SUPPLIED MATERIAL -
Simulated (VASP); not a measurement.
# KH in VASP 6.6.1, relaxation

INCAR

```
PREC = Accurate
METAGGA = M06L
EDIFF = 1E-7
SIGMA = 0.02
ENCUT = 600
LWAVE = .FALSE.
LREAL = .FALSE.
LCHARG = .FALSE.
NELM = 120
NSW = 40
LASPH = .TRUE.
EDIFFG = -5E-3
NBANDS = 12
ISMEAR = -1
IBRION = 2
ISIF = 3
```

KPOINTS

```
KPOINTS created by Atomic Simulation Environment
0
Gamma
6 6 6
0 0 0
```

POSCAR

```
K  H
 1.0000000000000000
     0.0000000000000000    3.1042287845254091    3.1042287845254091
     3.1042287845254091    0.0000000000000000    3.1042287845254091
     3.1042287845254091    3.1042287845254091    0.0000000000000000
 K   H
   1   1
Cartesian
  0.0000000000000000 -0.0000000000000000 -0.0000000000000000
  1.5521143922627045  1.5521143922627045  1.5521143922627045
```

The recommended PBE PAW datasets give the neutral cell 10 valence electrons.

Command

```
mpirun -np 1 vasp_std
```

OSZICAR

ASSIGNMENT -
Print out the entire listing. Keep every line exact.

TASK SOLUTION -
Simulated (VASP); not a measurement.
# KH in VASP 6.6.1, relaxation

INCAR

```
PREC = Accurate
METAGGA = M06L
EDIFF = 1E-7
SIGMA = 0.02
ENCUT = 600
LWAVE = .FALSE.
LREAL = .FALSE.
LCHARG = .FALSE.
NELM = 120
NSW = 40
LASPH = .TRUE.
EDIFFG = -5E-3
NBANDS = 12
ISMEAR = -1
IBRION = 2
ISIF = 3
```

KPOINTS

```
KPOINTS created by Atomic Simulation Environment
0
Gamma
6 6 6
0 0 0
```

POSCAR

```
K  H
 1.0000000000000000
     0.0000000000000000    3.1042287845254091    3.1042287845254091
     3.1042287845254091    0.0000000000000000    3.1042287845254091
     3.1042287845254091    3.1042287845254091    0.0000000000000000
 K   H
   1   1
Cartesian
  0.0000000000000000 -0.0000000000000000 -0.0000000000000000
  1.5521143922627045  1.5521143922627045  1.5521143922627045
```

The recommended PBE PAW datasets give the neutral cell 10 valence electrons.

Command

```
mpirun -np 1 vasp_std
```

OSZICAR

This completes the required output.